-------

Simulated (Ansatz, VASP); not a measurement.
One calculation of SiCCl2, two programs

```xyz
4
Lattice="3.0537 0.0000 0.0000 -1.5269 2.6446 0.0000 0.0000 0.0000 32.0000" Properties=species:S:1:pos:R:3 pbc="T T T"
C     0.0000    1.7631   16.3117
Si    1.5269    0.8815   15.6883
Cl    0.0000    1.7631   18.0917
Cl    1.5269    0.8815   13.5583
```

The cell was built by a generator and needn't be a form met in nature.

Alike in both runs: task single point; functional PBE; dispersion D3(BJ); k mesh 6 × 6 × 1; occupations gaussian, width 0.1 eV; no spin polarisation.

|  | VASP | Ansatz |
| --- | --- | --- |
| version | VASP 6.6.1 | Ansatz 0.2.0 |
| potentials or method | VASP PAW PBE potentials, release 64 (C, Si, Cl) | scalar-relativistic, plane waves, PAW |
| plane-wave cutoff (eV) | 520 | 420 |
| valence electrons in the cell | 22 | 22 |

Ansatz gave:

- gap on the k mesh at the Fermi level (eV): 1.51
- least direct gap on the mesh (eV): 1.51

-------

WORK ITEM -
Starting with the first line of the entries and ending with the line that has "The cell was", copy each line exactly and add nothing.

ANSWER AREA -
Simulated (Ansatz, VASP); not a measurement.
One calculation of SiCCl2, two programs

```xyz
4
Lattice="3.0537 0.0000 0.0000 -1.5269 2.6446 0.0000 0.0000 0.0000 32.0000" Properties=species:S:1:pos:R:3 pbc="T T T"
C     0.0000    1.7631   16.3117
Si    1.5269    0.8815   15.6883
Cl    0.0000    1.7631   18.0917
Cl    1.5269    0.8815   13.5583
```

The cell was built by a generator and needn't be a form met in nature.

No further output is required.